Could you restate every record below word for word?

## Available data

= Beginning of Section =

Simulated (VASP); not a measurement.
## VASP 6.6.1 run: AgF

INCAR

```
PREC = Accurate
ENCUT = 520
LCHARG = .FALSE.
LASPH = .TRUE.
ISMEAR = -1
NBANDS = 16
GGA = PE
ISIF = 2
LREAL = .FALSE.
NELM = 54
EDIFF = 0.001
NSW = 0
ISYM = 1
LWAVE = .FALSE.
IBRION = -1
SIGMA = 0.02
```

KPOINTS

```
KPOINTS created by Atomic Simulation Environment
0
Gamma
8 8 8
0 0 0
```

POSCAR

= End of Section =

## Answer space
Simulated (VASP); not a measurement.
## VASP 6.6.1 run: AgF

INCAR

```
PREC = Accurate
ENCUT = 520
LCHARG = .FALSE.
LASPH = .TRUE.
ISMEAR = -1
NBANDS = 16
GGA = PE
ISIF = 2
LREAL = .FALSE.
NELM = 54
EDIFF = 0.001
NSW = 0
ISYM = 1
LWAVE = .FALSE.
IBRION = -1
SIGMA = 0.02
```

KPOINTS

```
KPOINTS created by Atomic Simulation Environment
0
Gamma
8 8 8
0 0 0
```

POSCAR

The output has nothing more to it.